%%

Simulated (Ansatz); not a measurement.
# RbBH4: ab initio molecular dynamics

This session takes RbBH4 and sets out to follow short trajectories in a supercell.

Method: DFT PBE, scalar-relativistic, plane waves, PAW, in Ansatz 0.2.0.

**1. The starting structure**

%%

Work instruction » Output every line from the records, exactly as written.

Result »
Simulated (Ansatz); not a measurement.
# RbBH4: ab initio molecular dynamics

This session takes RbBH4 and sets out to follow short trajectories in a supercell.

Method: DFT PBE, scalar-relativistic, plane waves, PAW, in Ansatz 0.2.0.

**1. The starting structure**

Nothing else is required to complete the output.